ASSIGNED TASK ▸ Output, word for word, every line from the start of the listing down to and including the line that contains "the relaxation end?"; include nothing else.

DATASET EXCERPTS ▸
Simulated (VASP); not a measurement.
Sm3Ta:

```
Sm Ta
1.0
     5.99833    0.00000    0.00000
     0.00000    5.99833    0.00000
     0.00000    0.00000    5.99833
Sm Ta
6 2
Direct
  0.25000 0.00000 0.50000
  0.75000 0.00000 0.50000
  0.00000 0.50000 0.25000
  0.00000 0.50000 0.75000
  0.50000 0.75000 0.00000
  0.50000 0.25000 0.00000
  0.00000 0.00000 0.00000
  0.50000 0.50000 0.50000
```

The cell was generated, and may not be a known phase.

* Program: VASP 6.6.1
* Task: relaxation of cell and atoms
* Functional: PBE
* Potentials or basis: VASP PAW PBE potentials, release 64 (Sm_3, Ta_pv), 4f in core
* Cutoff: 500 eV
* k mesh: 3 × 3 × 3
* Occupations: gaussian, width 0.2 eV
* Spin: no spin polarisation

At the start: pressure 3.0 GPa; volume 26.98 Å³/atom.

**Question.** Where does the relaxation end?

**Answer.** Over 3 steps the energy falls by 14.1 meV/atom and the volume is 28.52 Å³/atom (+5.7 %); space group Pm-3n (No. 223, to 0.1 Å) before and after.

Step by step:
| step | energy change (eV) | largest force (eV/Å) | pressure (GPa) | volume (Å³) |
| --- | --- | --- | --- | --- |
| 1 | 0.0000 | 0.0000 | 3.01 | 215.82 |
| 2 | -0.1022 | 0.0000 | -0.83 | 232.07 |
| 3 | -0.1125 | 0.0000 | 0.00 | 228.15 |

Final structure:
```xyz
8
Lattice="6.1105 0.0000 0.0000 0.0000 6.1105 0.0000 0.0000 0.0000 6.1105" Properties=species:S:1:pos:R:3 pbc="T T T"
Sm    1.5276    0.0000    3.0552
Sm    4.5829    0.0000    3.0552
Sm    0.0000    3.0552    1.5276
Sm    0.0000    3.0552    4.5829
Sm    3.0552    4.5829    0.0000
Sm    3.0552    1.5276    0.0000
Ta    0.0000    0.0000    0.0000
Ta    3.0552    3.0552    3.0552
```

RESPONSE AREA ▸
Simulated (VASP); not a measurement.
Sm3Ta:

```
Sm Ta
1.0
     5.99833    0.00000    0.00000
     0.00000    5.99833    0.00000
     0.00000    0.00000    5.99833
Sm Ta
6 2
Direct
  0.25000 0.00000 0.50000
  0.75000 0.00000 0.50000
  0.00000 0.50000 0.25000
  0.00000 0.50000 0.75000
  0.50000 0.75000 0.00000
  0.50000 0.25000 0.00000
  0.00000 0.00000 0.00000
  0.50000 0.50000 0.50000
```

The cell was generated, and may not be a known phase.

* Program: VASP 6.6.1
* Task: relaxation of cell and atoms
* Functional: PBE
* Potentials or basis: VASP PAW PBE potentials, release 64 (Sm_3, Ta_pv), 4f in core
* Cutoff: 500 eV
* k mesh: 3 × 3 × 3
* Occupations: gaussian, width 0.2 eV
* Spin: no spin polarisation

At the start: pressure 3.0 GPa; volume 26.98 Å³/atom.

**Question.** Where does the relaxation end?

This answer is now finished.